● BRIEF
Below are the records; copy exactly the stretch from the line containing "character from r2SCAN." through the line containing "indirect, M → Γ.", both ends included, and nothing else.

+-------+

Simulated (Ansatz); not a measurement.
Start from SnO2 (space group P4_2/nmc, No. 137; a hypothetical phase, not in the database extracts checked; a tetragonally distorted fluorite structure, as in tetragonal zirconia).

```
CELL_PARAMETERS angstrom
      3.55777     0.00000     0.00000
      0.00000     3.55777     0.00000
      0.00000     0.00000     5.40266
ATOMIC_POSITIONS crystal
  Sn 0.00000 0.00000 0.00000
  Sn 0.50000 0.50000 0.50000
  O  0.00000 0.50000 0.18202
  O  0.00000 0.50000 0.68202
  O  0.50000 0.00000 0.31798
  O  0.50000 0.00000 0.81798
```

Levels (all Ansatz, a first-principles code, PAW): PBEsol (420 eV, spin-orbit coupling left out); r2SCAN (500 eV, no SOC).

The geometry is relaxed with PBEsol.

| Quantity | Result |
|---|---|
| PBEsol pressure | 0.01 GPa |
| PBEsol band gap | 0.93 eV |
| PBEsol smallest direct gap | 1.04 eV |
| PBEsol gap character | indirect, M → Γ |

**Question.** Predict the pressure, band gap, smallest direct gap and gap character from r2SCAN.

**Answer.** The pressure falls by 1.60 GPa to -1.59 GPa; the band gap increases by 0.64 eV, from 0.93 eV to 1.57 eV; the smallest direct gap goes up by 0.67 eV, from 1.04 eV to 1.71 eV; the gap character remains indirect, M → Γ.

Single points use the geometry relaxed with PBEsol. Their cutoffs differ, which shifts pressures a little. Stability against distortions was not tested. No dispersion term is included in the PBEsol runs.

+-------+

● WRITTEN RESPONSE
**Question.** Predict the pressure, band gap, smallest direct gap and gap character from r2SCAN.

**Answer.** The pressure falls by 1.60 GPa to -1.59 GPa; the band gap increases by 0.64 eV, from 0.93 eV to 1.57 eV; the smallest direct gap goes up by 0.67 eV, from 1.04 eV to 1.71 eV; the gap character remains indirect, M → Γ.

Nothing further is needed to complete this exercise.